* [ASSIGNED TASK]
Every line from the start of the records below to the line containing "(θ (°), log₁₀" should be retyped exactly, that line included, and no others.

========================

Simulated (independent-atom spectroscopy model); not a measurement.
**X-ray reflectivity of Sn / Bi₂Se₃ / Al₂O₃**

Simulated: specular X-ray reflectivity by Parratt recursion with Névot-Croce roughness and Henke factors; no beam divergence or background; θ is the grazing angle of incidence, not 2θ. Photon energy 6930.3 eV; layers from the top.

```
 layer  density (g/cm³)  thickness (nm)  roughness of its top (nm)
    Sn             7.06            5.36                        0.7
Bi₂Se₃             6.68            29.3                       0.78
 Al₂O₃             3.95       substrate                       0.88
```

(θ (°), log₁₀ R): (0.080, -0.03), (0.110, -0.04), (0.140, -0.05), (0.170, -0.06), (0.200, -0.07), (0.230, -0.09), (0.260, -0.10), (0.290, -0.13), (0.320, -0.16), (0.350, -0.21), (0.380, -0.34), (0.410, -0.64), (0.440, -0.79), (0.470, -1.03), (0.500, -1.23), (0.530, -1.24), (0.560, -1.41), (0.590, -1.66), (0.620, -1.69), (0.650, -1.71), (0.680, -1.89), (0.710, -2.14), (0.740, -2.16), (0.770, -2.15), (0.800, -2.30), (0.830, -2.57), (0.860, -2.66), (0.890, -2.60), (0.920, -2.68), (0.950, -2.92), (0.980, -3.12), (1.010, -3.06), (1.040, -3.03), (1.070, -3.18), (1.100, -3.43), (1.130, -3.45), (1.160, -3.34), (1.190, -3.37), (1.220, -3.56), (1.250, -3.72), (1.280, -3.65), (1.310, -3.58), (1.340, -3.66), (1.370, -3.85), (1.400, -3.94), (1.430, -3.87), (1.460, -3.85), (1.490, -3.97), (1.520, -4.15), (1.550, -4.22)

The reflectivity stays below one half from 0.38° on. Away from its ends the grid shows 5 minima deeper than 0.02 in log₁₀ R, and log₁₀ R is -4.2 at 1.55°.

========================

* [TASK OUTPUT]
Simulated (independent-atom spectroscopy model); not a measurement.
**X-ray reflectivity of Sn / Bi₂Se₃ / Al₂O₃**

Simulated: specular X-ray reflectivity by Parratt recursion with Névot-Croce roughness and Henke factors; no beam divergence or background; θ is the grazing angle of incidence, not 2θ. Photon energy 6930.3 eV; layers from the top.

```
 layer  density (g/cm³)  thickness (nm)  roughness of its top (nm)
    Sn             7.06            5.36                        0.7
Bi₂Se₃             6.68            29.3                       0.78
 Al₂O₃             3.95       substrate                       0.88
```

(θ (°), log₁₀ R): (0.080, -0.03), (0.110, -0.04), (0.140, -0.05), (0.170, -0.06), (0.200, -0.07), (0.230, -0.09), (0.260, -0.10), (0.290, -0.13), (0.320, -0.16), (0.350, -0.21), (0.380, -0.34), (0.410, -0.64), (0.440, -0.79), (0.470, -1.03), (0.500, -1.23), (0.530, -1.24), (0.560, -1.41), (0.590, -1.66), (0.620, -1.69), (0.650, -1.71), (0.680, -1.89), (0.710, -2.14), (0.740, -2.16), (0.770, -2.15), (0.800, -2.30), (0.830, -2.57), (0.860, -2.66), (0.890, -2.60), (0.920, -2.68), (0.950, -2.92), (0.980, -3.12), (1.010, -3.06), (1.040, -3.03), (1.070, -3.18), (1.100, -3.43), (1.130, -3.45), (1.160, -3.34), (1.190, -3.37), (1.220, -3.56), (1.250, -3.72), (1.280, -3.65), (1.310, -3.58), (1.340, -3.66), (1.370, -3.85), (1.400, -3.94), (1.430, -3.87), (1.460, -3.85), (1.490, -3.97), (1.520, -4.15), (1.550, -4.22)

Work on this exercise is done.